▶ **EXTRACTED INFORMATION**:
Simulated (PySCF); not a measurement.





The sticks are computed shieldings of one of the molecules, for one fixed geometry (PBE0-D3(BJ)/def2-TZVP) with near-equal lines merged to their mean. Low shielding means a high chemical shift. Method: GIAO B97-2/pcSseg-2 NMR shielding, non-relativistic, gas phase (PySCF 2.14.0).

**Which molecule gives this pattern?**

▶ **WORK ITEM**: Retype the material word for word, including every line.

▶ **EXERCISE RESPONSE**:
Simulated (PySCF); not a measurement.





The sticks are computed shieldings of one of the molecules, for one fixed geometry (PBE0-D3(BJ)/def2-TZVP) with near-equal lines merged to their mean. Low shielding means a high chemical shift. Method: GIAO B97-2/pcSseg-2 NMR shielding, non-relativistic, gas phase (PySCF 2.14.0).

**Which molecule gives this pattern?**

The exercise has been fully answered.